§ Information supplied
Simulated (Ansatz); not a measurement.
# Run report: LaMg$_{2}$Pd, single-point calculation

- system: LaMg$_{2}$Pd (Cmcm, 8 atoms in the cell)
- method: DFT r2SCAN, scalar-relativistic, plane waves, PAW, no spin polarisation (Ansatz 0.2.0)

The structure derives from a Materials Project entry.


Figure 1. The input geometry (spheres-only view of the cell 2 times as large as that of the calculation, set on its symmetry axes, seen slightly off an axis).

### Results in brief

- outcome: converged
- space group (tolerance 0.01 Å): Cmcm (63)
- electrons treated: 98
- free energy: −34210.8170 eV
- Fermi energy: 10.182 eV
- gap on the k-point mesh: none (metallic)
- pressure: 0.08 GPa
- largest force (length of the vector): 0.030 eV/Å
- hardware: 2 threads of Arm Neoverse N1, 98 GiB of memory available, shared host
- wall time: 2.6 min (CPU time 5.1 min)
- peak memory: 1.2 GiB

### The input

§ Brief
From the entries above, print the lines beginning at the one with "Figure 1. The" and stopping after the one with "- peak memory: 1.2 GiB", exactly as written and with nothing else.

§ Answer space
Figure 1. The input geometry (spheres-only view of the cell 2 times as large as that of the calculation, set on its symmetry axes, seen slightly off an axis).

### Results in brief

- outcome: converged
- space group (tolerance 0.01 Å): Cmcm (63)
- electrons treated: 98
- free energy: −34210.8170 eV
- Fermi energy: 10.182 eV
- gap on the k-point mesh: none (metallic)
- pressure: 0.08 GPa
- largest force (length of the vector): 0.030 eV/Å
- hardware: 2 threads of Arm Neoverse N1, 98 GiB of memory available, shared host
- wall time: 2.6 min (CPU time 5.1 min)
- peak memory: 1.2 GiB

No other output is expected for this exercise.